● **Exercise**
Below are entries; write every one of them out again exactly.

▶

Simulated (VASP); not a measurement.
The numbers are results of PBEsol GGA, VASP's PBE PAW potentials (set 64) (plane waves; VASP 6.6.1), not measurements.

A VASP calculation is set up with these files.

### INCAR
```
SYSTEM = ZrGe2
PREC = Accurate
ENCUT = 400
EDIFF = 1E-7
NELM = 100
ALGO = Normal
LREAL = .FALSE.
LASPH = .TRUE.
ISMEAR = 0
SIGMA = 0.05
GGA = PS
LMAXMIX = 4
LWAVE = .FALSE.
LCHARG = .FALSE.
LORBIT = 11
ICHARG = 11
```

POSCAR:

◀

● **Task result**
Simulated (VASP); not a measurement.
The numbers are results of PBEsol GGA, VASP's PBE PAW potentials (set 64) (plane waves; VASP 6.6.1), not measurements.

A VASP calculation is set up with these files.

### INCAR
```
SYSTEM = ZrGe2
PREC = Accurate
ENCUT = 400
EDIFF = 1E-7
NELM = 100
ALGO = Normal
LREAL = .FALSE.
LASPH = .TRUE.
ISMEAR = 0
SIGMA = 0.05
GGA = PS
LMAXMIX = 4
LWAVE = .FALSE.
LCHARG = .FALSE.
LORBIT = 11
ICHARG = 11
```

POSCAR:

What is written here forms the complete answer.